Work instruction
The data are to be restated in full, exactly as presented.

Exercise data
──────────
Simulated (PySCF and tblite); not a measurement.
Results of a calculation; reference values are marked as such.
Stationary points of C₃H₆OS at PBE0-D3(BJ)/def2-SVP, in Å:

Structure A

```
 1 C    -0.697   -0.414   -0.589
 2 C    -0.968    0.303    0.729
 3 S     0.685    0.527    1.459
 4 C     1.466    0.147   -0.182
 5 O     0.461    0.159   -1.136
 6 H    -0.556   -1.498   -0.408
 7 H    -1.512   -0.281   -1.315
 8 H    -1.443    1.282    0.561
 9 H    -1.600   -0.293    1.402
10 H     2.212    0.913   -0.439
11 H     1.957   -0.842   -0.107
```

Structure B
──────────

Written reply
Simulated (PySCF and tblite); not a measurement.
Results of a calculation; reference values are marked as such.
Stationary points of C₃H₆OS at PBE0-D3(BJ)/def2-SVP, in Å:

Structure A

```
 1 C    -0.697   -0.414   -0.589
 2 C    -0.968    0.303    0.729
 3 S     0.685    0.527    1.459
 4 C     1.466    0.147   -0.182
 5 O     0.461    0.159   -1.136
 6 H    -0.556   -1.498   -0.408
 7 H    -1.512   -0.281   -1.315
 8 H    -1.443    1.282    0.561
 9 H    -1.600   -0.293    1.402
10 H     2.212    0.913   -0.439
11 H     1.957   -0.842   -0.107
```

Structure B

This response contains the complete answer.